_Given information:_
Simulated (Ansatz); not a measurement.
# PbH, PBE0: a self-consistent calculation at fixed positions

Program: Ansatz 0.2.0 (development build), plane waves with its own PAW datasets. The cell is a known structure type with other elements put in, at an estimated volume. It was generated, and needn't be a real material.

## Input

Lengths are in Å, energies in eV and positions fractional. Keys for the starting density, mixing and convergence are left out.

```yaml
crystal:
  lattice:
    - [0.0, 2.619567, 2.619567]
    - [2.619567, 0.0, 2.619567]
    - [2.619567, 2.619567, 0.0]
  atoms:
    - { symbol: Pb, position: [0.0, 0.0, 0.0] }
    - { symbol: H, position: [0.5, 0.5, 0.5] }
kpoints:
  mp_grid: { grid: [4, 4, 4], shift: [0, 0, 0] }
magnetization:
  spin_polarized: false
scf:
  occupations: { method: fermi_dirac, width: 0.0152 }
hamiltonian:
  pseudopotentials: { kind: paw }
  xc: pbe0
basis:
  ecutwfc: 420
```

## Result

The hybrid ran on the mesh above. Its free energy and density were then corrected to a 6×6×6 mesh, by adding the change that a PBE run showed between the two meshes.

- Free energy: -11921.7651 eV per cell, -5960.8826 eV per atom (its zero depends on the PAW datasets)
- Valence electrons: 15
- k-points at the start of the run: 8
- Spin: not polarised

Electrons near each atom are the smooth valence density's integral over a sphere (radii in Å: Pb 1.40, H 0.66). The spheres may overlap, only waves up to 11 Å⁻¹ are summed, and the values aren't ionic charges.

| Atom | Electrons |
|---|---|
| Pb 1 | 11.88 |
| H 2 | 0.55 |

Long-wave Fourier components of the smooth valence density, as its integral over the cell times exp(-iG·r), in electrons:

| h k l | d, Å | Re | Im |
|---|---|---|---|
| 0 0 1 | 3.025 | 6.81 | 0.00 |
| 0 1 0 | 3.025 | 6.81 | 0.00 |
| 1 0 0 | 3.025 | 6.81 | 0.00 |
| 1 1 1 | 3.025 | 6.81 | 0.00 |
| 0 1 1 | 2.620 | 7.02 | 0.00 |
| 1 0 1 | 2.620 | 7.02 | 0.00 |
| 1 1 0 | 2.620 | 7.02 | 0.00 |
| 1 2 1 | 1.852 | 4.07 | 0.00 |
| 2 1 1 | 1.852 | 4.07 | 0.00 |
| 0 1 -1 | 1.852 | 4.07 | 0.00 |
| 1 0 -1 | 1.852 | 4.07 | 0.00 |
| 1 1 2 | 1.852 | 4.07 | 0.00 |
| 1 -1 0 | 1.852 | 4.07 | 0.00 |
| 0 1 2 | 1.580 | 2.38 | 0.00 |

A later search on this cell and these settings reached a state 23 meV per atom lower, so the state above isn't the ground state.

_Requirement:_ Having output the line that contains "The hybrid ran", stop. Every line before it, back to the first line of the data, must be reproduced exactly.

_Your response:_
Simulated (Ansatz); not a measurement.
# PbH, PBE0: a self-consistent calculation at fixed positions

Program: Ansatz 0.2.0 (development build), plane waves with its own PAW datasets. The cell is a known structure type with other elements put in, at an estimated volume. It was generated, and needn't be a real material.

## Input

Lengths are in Å, energies in eV and positions fractional. Keys for the starting density, mixing and convergence are left out.

```yaml
crystal:
  lattice:
    - [0.0, 2.619567, 2.619567]
    - [2.619567, 0.0, 2.619567]
    - [2.619567, 2.619567, 0.0]
  atoms:
    - { symbol: Pb, position: [0.0, 0.0, 0.0] }
    - { symbol: H, position: [0.5, 0.5, 0.5] }
kpoints:
  mp_grid: { grid: [4, 4, 4], shift: [0, 0, 0] }
magnetization:
  spin_polarized: false
scf:
  occupations: { method: fermi_dirac, width: 0.0152 }
hamiltonian:
  pseudopotentials: { kind: paw }
  xc: pbe0
basis:
  ecutwfc: 420
```

## Result

The hybrid ran on the mesh above. Its free energy and density were then corrected to a 6×6×6 mesh, by adding the change that a PBE run showed between the two meshes.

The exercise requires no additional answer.